**Dataset excerpts**
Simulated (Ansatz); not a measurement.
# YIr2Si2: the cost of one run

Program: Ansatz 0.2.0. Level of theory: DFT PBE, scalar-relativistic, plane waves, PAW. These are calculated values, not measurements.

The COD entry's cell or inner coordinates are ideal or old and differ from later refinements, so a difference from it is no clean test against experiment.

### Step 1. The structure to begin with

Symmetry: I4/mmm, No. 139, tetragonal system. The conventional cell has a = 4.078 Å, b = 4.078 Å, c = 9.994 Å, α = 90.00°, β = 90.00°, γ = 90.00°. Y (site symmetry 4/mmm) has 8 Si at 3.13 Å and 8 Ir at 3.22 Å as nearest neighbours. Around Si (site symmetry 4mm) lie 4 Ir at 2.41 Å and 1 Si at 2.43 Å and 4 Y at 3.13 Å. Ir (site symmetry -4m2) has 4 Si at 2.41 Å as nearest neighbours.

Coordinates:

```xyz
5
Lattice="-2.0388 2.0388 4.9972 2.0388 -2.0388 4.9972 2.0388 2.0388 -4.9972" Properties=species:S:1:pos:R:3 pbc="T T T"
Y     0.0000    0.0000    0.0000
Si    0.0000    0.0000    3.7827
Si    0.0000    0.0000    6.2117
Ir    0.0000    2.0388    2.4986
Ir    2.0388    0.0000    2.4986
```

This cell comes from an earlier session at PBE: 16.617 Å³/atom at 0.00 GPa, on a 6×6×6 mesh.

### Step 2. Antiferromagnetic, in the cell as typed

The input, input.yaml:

**Exercise**
An acceptable answer repeats every entry exactly, with nothing omitted.

**Response**
Simulated (Ansatz); not a measurement.
# YIr2Si2: the cost of one run

Program: Ansatz 0.2.0. Level of theory: DFT PBE, scalar-relativistic, plane waves, PAW. These are calculated values, not measurements.

The COD entry's cell or inner coordinates are ideal or old and differ from later refinements, so a difference from it is no clean test against experiment.

### Step 1. The structure to begin with

Symmetry: I4/mmm, No. 139, tetragonal system. The conventional cell has a = 4.078 Å, b = 4.078 Å, c = 9.994 Å, α = 90.00°, β = 90.00°, γ = 90.00°. Y (site symmetry 4/mmm) has 8 Si at 3.13 Å and 8 Ir at 3.22 Å as nearest neighbours. Around Si (site symmetry 4mm) lie 4 Ir at 2.41 Å and 1 Si at 2.43 Å and 4 Y at 3.13 Å. Ir (site symmetry -4m2) has 4 Si at 2.41 Å as nearest neighbours.

Coordinates:

```xyz
5
Lattice="-2.0388 2.0388 4.9972 2.0388 -2.0388 4.9972 2.0388 2.0388 -4.9972" Properties=species:S:1:pos:R:3 pbc="T T T"
Y     0.0000    0.0000    0.0000
Si    0.0000    0.0000    3.7827
Si    0.0000    0.0000    6.2117
Ir    0.0000    2.0388    2.4986
Ir    2.0388    0.0000    2.4986
```

This cell comes from an earlier session at PBE: 16.617 Å³/atom at 0.00 GPa, on a 6×6×6 mesh.

### Step 2. Antiferromagnetic, in the cell as typed

The input, input.yaml:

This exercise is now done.